▸ WORK TASK
Write the records out again, exactly as they stand below.

────────────────────────────────────────

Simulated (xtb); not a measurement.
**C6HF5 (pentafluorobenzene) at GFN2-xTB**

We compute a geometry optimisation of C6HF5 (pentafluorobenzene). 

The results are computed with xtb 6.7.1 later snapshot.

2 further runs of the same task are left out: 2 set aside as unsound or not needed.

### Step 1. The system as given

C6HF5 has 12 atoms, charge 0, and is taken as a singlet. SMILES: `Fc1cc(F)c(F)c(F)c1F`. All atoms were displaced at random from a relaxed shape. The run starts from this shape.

────────────────────────────────────────

▸ WRITTEN REPLY
Simulated (xtb); not a measurement.
**C6HF5 (pentafluorobenzene) at GFN2-xTB**

We compute a geometry optimisation of C6HF5 (pentafluorobenzene). 

The results are computed with xtb 6.7.1 later snapshot.

2 further runs of the same task are left out: 2 set aside as unsound or not needed.

### Step 1. The system as given

C6HF5 has 12 atoms, charge 0, and is taken as a singlet. SMILES: `Fc1cc(F)c(F)c(F)c1F`. All atoms were displaced at random from a relaxed shape. The run starts from this shape.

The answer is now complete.